» **Data extracts**:
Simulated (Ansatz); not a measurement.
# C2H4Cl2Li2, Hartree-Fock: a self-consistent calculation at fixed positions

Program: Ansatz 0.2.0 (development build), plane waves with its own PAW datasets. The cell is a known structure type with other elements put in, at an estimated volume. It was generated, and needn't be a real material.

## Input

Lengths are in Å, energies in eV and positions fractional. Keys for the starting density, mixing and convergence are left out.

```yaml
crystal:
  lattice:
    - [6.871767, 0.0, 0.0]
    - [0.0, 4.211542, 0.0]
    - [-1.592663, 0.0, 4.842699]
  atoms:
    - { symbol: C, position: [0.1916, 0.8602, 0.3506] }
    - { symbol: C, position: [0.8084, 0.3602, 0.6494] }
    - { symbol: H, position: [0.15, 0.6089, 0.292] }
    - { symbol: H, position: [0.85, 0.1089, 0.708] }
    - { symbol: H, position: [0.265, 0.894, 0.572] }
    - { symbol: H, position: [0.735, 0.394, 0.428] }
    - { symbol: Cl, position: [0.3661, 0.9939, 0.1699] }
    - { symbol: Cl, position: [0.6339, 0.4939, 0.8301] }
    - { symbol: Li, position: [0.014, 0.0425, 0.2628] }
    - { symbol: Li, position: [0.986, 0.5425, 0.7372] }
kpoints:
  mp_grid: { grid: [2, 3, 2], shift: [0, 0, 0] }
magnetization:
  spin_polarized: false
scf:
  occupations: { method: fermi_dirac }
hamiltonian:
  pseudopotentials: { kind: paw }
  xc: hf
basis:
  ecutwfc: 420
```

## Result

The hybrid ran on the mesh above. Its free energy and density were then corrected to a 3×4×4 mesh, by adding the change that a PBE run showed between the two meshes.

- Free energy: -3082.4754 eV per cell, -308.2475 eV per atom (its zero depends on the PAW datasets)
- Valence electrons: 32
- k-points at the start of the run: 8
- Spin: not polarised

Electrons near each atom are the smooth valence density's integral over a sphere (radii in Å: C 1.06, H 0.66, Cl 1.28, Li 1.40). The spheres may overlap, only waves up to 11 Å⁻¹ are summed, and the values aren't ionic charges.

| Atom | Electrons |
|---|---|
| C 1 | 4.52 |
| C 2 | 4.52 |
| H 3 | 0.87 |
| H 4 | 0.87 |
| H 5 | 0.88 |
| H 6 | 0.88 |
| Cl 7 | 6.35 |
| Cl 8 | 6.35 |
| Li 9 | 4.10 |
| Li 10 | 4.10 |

» **Work order**:
Give back, exactly as written, the stretch from the line with "H 5 | 0.88 |" through the line with "Li 9 | 4.10 |", and no other lines from the records above.

» **Expected answer**:
| H 5 | 0.88 |
| H 6 | 0.88 |
| Cl 7 | 6.35 |
| Cl 8 | 6.35 |
| Li 9 | 4.10 |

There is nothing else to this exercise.